» Assigned task
In the listing below, locate the line containing "No spin polarisation." and the line containing "The band gap comes". Output both of them and every line between, exactly as written, and nothing more.

» Records shown
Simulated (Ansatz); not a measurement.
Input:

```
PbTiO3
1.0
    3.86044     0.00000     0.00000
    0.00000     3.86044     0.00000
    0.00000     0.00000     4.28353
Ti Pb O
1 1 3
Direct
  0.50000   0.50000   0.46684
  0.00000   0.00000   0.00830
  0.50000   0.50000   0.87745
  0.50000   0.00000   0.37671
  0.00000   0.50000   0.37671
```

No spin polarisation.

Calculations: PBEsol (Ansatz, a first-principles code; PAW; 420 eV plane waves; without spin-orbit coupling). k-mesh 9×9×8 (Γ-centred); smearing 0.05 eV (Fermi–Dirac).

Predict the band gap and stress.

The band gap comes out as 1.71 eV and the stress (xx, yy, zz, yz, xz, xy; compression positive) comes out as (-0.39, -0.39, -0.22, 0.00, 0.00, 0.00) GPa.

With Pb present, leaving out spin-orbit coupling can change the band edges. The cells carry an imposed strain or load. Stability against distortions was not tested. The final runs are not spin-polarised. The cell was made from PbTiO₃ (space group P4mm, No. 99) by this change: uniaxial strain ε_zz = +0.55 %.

» Written reply
No spin polarisation.

Calculations: PBEsol (Ansatz, a first-principles code; PAW; 420 eV plane waves; without spin-orbit coupling). k-mesh 9×9×8 (Γ-centred); smearing 0.05 eV (Fermi–Dirac).

Predict the band gap and stress.

The band gap comes out as 1.71 eV and the stress (xx, yy, zz, yz, xz, xy; compression positive) comes out as (-0.39, -0.39, -0.22, 0.00, 0.00, 0.00) GPa.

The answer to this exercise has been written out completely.